▸ Assigned task
Since the data must remain as supplied, reproduce it word for word.

▸ Material supplied
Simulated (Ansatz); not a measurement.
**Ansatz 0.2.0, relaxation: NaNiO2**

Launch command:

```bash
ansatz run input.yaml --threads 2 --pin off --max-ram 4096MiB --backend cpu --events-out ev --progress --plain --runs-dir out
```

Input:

▸ Solution
Simulated (Ansatz); not a measurement.
**Ansatz 0.2.0, relaxation: NaNiO2**

Launch command:

```bash
ansatz run input.yaml --threads 2 --pin off --max-ram 4096MiB --backend cpu --events-out ev --progress --plain --runs-dir out
```

Input:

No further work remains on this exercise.